▸ **Work order**:
Starting at the line that has "Method: Ansatz 0.2.0, DFT" and stopping after the line that has "### Which map belongs to which system?", reproduce the listing below exactly; omit everything else.

▸ **Given entries**:
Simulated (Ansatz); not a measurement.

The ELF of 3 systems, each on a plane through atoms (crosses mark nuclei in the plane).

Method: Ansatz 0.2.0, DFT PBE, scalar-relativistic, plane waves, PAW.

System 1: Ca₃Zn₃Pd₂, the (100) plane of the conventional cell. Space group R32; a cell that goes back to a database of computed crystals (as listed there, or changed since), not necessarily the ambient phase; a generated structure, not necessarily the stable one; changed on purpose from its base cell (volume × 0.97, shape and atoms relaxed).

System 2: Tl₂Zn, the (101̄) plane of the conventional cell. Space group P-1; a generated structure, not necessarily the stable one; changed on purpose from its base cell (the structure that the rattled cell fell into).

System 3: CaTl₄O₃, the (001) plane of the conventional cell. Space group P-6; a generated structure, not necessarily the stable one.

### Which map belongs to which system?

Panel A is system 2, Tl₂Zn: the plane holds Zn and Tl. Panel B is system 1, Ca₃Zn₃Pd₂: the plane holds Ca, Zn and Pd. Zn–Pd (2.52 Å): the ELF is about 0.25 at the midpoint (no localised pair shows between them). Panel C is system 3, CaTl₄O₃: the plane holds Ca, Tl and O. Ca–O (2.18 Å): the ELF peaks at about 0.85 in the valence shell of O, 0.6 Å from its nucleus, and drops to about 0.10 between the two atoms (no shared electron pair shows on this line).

▸ **Task output**:
Method: Ansatz 0.2.0, DFT PBE, scalar-relativistic, plane waves, PAW.

System 1: Ca₃Zn₃Pd₂, the (100) plane of the conventional cell. Space group R32; a cell that goes back to a database of computed crystals (as listed there, or changed since), not necessarily the ambient phase; a generated structure, not necessarily the stable one; changed on purpose from its base cell (volume × 0.97, shape and atoms relaxed).

System 2: Tl₂Zn, the (101̄) plane of the conventional cell. Space group P-1; a generated structure, not necessarily the stable one; changed on purpose from its base cell (the structure that the rattled cell fell into).

System 3: CaTl₄O₃, the (001) plane of the conventional cell. Space group P-6; a generated structure, not necessarily the stable one.

### Which map belongs to which system?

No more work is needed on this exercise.